* Data records
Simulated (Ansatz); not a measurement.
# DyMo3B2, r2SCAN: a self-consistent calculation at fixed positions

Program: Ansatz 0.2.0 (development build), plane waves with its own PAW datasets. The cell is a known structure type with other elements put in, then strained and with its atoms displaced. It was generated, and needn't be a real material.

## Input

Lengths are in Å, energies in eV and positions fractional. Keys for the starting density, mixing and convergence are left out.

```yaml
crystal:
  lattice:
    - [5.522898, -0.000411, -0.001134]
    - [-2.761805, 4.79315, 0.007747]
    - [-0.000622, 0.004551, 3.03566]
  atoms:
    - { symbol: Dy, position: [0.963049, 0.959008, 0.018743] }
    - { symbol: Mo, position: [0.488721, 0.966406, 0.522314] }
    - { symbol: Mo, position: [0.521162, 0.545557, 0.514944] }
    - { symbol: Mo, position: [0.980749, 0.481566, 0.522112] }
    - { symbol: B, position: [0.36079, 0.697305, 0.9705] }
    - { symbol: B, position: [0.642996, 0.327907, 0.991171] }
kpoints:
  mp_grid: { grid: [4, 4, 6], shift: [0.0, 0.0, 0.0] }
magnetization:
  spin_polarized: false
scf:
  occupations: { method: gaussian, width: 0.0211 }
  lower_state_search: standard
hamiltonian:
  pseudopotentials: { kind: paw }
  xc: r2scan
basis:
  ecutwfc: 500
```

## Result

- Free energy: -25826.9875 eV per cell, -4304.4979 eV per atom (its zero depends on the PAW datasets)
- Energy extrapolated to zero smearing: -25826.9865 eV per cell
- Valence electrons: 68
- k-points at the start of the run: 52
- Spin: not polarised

* Work task
Would you output the full listing exactly as it stands?

* Your response
Simulated (Ansatz); not a measurement.
# DyMo3B2, r2SCAN: a self-consistent calculation at fixed positions

Program: Ansatz 0.2.0 (development build), plane waves with its own PAW datasets. The cell is a known structure type with other elements put in, then strained and with its atoms displaced. It was generated, and needn't be a real material.

## Input

Lengths are in Å, energies in eV and positions fractional. Keys for the starting density, mixing and convergence are left out.

```yaml
crystal:
  lattice:
    - [5.522898, -0.000411, -0.001134]
    - [-2.761805, 4.79315, 0.007747]
    - [-0.000622, 0.004551, 3.03566]
  atoms:
    - { symbol: Dy, position: [0.963049, 0.959008, 0.018743] }
    - { symbol: Mo, position: [0.488721, 0.966406, 0.522314] }
    - { symbol: Mo, position: [0.521162, 0.545557, 0.514944] }
    - { symbol: Mo, position: [0.980749, 0.481566, 0.522112] }
    - { symbol: B, position: [0.36079, 0.697305, 0.9705] }
    - { symbol: B, position: [0.642996, 0.327907, 0.991171] }
kpoints:
  mp_grid: { grid: [4, 4, 6], shift: [0.0, 0.0, 0.0] }
magnetization:
  spin_polarized: false
scf:
  occupations: { method: gaussian, width: 0.0211 }
  lower_state_search: standard
hamiltonian:
  pseudopotentials: { kind: paw }
  xc: r2scan
basis:
  ecutwfc: 500
```

## Result

- Free energy: -25826.9875 eV per cell, -4304.4979 eV per atom (its zero depends on the PAW datasets)
- Energy extrapolated to zero smearing: -25826.9865 eV per cell
- Valence electrons: 68
- k-points at the start of the run: 52
- Spin: not polarised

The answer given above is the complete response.